__Requirement__:
Starting with the first line and ending with the one that holds "Q: Estimate the", retype the entries exactly.

Top of Extracted data
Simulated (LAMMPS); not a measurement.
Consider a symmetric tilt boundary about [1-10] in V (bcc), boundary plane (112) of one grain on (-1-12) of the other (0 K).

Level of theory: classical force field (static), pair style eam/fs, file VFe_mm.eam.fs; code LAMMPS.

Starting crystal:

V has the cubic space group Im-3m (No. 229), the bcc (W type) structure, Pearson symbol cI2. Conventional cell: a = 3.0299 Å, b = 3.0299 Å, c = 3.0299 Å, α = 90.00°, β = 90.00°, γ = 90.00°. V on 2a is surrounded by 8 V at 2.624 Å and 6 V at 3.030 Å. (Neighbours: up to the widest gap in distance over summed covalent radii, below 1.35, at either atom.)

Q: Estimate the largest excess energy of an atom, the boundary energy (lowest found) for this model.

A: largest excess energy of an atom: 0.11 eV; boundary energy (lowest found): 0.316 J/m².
Bottom of Extracted data

__Exercise response__:
Simulated (LAMMPS); not a measurement.
Consider a symmetric tilt boundary about [1-10] in V (bcc), boundary plane (112) of one grain on (-1-12) of the other (0 K).

Level of theory: classical force field (static), pair style eam/fs, file VFe_mm.eam.fs; code LAMMPS.

Starting crystal:

V has the cubic space group Im-3m (No. 229), the bcc (W type) structure, Pearson symbol cI2. Conventional cell: a = 3.0299 Å, b = 3.0299 Å, c = 3.0299 Å, α = 90.00°, β = 90.00°, γ = 90.00°. V on 2a is surrounded by 8 V at 2.624 Å and 6 V at 3.030 Å. (Neighbours: up to the widest gap in distance over summed covalent radii, below 1.35, at either atom.)

Q: Estimate the largest excess energy of an atom, the boundary energy (lowest found) for this model.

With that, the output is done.